REQUIRED ACTION: What you return must match the records exactly, with every line included.

- - -
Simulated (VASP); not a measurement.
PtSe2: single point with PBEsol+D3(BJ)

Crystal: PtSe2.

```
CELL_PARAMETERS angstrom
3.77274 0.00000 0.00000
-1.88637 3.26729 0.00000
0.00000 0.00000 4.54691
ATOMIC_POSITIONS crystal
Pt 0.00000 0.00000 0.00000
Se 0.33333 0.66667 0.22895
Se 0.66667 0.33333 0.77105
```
- - -

WRITTEN ANSWER:
Simulated (VASP); not a measurement.
PtSe2: single point with PBEsol+D3(BJ)

Crystal: PtSe2.

```
CELL_PARAMETERS angstrom
3.77274 0.00000 0.00000
-1.88637 3.26729 0.00000
0.00000 0.00000 4.54691
ATOMIC_POSITIONS crystal
Pt 0.00000 0.00000 0.00000
Se 0.33333 0.66667 0.22895
Se 0.66667 0.33333 0.77105
```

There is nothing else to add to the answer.